++++++++

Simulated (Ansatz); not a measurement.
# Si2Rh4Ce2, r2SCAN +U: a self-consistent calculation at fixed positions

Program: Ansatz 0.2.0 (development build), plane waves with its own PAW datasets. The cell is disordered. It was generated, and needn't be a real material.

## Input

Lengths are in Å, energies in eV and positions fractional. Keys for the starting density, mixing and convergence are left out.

++++++++

Task item ▸ Word for word, restate the listing above from its first line to the line with "# Si2Rh4Ce2, r2SCAN", keeping both.

Problem solution ▸
Simulated (Ansatz); not a measurement.
# Si2Rh4Ce2, r2SCAN +U: a self-consistent calculation at fixed positions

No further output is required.